* **EXERCISE**
Each line of the material must reappear unchanged in the answer.

* **DATASET**
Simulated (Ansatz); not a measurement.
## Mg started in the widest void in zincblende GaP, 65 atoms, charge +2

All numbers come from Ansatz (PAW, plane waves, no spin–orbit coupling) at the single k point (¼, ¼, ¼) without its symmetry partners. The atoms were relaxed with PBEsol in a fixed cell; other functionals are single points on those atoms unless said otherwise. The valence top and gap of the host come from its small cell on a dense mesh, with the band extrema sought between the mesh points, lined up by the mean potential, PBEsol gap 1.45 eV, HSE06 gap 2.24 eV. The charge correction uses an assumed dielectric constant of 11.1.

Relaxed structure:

* **TASK RESPONSE**
Simulated (Ansatz); not a measurement.
## Mg started in the widest void in zincblende GaP, 65 atoms, charge +2

All numbers come from Ansatz (PAW, plane waves, no spin–orbit coupling) at the single k point (¼, ¼, ¼) without its symmetry partners. The atoms were relaxed with PBEsol in a fixed cell; other functionals are single points on those atoms unless said otherwise. The valence top and gap of the host come from its small cell on a dense mesh, with the band extrema sought between the mesh points, lined up by the mean potential, PBEsol gap 1.45 eV, HSE06 gap 2.24 eV. The charge correction uses an assumed dielectric constant of 11.1.

Relaxed structure:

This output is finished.